■ **Exercise**:
I need the lines below from the one with "Aim: a geometry optimisation of SiH." down to the one with "SiH has 2 atoms, charge" reproduced exactly, both ends included, and nothing else.

■ **Supplied entries**:
○ ○ ○ ○ ○

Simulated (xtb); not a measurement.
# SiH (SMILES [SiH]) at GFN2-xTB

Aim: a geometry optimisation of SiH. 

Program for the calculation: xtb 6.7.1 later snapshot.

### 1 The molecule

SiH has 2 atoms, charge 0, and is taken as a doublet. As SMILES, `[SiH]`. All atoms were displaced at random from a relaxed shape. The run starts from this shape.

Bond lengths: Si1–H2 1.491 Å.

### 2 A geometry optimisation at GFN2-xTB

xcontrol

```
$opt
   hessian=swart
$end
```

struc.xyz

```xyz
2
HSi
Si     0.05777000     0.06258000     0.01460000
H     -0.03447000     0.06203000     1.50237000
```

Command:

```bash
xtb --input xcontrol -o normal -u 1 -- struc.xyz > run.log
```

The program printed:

○ ○ ○ ○ ○

■ **Exercise output**:
Aim: a geometry optimisation of SiH. 

Program for the calculation: xtb 6.7.1 later snapshot.

### 1 The molecule

SiH has 2 atoms, charge 0, and is taken as a doublet. As SMILES, `[SiH]`. All atoms were displaced at random from a relaxed shape. The run starts from this shape.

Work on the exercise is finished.